> **BRIEF**: The task calls for every line of the data to be retyped exactly.

> **DATA EXTRACT**:
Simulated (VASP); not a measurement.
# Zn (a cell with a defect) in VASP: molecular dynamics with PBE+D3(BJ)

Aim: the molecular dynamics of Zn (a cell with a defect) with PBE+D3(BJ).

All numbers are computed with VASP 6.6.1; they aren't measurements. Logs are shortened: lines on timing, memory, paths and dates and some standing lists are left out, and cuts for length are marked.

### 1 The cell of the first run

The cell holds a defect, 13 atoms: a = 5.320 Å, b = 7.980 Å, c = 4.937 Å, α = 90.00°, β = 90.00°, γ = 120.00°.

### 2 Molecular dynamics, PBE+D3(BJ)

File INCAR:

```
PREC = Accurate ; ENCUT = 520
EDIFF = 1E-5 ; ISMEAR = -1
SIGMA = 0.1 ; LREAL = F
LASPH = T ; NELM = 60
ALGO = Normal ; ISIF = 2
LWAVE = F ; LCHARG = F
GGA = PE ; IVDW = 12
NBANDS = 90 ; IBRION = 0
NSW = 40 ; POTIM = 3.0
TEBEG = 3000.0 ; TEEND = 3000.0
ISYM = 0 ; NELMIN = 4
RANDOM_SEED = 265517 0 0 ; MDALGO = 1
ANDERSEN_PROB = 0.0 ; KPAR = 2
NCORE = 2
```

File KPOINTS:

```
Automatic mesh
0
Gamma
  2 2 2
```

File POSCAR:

> **WRITTEN SOLUTION**:
Simulated (VASP); not a measurement.
# Zn (a cell with a defect) in VASP: molecular dynamics with PBE+D3(BJ)

Aim: the molecular dynamics of Zn (a cell with a defect) with PBE+D3(BJ).

All numbers are computed with VASP 6.6.1; they aren't measurements. Logs are shortened: lines on timing, memory, paths and dates and some standing lists are left out, and cuts for length are marked.

### 1 The cell of the first run

The cell holds a defect, 13 atoms: a = 5.320 Å, b = 7.980 Å, c = 4.937 Å, α = 90.00°, β = 90.00°, γ = 120.00°.

### 2 Molecular dynamics, PBE+D3(BJ)

File INCAR:

```
PREC = Accurate ; ENCUT = 520
EDIFF = 1E-5 ; ISMEAR = -1
SIGMA = 0.1 ; LREAL = F
LASPH = T ; NELM = 60
ALGO = Normal ; ISIF = 2
LWAVE = F ; LCHARG = F
GGA = PE ; IVDW = 12
NBANDS = 90 ; IBRION = 0
NSW = 40 ; POTIM = 3.0
TEBEG = 3000.0 ; TEEND = 3000.0
ISYM = 0 ; NELMIN = 4
RANDOM_SEED = 265517 0 0 ; MDALGO = 1
ANDERSEN_PROB = 0.0 ; KPAR = 2
NCORE = 2
```

File KPOINTS:

```
Automatic mesh
0
Gamma
  2 2 2
```

File POSCAR:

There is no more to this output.